**RECORDS PROVIDED:**
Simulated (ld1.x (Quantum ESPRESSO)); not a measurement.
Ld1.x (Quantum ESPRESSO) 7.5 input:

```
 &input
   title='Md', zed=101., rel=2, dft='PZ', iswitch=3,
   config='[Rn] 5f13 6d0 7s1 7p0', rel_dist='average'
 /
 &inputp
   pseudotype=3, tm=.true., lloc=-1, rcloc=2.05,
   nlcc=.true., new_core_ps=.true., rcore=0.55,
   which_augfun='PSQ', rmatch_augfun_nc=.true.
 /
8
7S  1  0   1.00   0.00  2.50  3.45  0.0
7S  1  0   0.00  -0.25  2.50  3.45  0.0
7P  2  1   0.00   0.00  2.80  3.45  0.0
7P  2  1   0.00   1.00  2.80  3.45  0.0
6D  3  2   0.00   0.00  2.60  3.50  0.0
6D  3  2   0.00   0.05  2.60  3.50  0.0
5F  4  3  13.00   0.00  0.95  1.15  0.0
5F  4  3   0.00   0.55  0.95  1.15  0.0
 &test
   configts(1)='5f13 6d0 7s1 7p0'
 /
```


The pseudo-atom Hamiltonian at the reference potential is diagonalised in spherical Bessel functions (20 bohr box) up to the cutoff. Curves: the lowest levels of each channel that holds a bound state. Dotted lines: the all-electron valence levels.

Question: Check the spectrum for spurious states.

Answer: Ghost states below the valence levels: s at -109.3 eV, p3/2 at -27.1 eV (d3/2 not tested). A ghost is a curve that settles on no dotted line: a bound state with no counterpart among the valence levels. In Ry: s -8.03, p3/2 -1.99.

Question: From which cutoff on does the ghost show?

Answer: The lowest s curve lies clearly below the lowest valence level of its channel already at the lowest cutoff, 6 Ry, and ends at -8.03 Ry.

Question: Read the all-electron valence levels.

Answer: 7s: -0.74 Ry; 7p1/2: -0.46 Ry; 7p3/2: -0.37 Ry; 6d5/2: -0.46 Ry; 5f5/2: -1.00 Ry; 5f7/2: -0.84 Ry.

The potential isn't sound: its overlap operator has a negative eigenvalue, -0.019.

**WORK REQUEST:**
Produce a word-for-word copy of everything above from the line holding "Question: Check the" down to the line holding "Question: From which", with both of those lines kept.

**EXERCISE ANSWER:**
Question: Check the spectrum for spurious states.

Answer: Ghost states below the valence levels: s at -109.3 eV, p3/2 at -27.1 eV (d3/2 not tested). A ghost is a curve that settles on no dotted line: a bound state with no counterpart among the valence levels. In Ry: s -8.03, p3/2 -1.99.

Question: From which cutoff on does the ghost show?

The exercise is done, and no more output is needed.